• **EXERCISE**
Once the data has been read, restate all of it exactly.

>>>>>

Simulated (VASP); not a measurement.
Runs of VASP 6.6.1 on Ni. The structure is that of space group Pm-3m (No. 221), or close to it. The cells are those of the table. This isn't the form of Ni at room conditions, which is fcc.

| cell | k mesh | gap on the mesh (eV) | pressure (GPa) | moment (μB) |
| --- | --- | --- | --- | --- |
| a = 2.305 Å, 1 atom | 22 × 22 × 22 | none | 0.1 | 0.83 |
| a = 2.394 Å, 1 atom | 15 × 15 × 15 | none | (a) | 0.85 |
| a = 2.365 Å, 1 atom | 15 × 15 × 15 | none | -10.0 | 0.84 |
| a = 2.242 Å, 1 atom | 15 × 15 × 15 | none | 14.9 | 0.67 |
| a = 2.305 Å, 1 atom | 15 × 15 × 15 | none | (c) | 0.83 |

<<<<<

• **YOUR SOLUTION**
Simulated (VASP); not a measurement.
Runs of VASP 6.6.1 on Ni. The structure is that of space group Pm-3m (No. 221), or close to it. The cells are those of the table. This isn't the form of Ni at room conditions, which is fcc.

| cell | k mesh | gap on the mesh (eV) | pressure (GPa) | moment (μB) |
| --- | --- | --- | --- | --- |
| a = 2.305 Å, 1 atom | 22 × 22 × 22 | none | 0.1 | 0.83 |
| a = 2.394 Å, 1 atom | 15 × 15 × 15 | none | (a) | 0.85 |
| a = 2.365 Å, 1 atom | 15 × 15 × 15 | none | -10.0 | 0.84 |
| a = 2.242 Å, 1 atom | 15 × 15 × 15 | none | 14.9 | 0.67 |
| a = 2.305 Å, 1 atom | 15 × 15 × 15 | none | (c) | 0.83 |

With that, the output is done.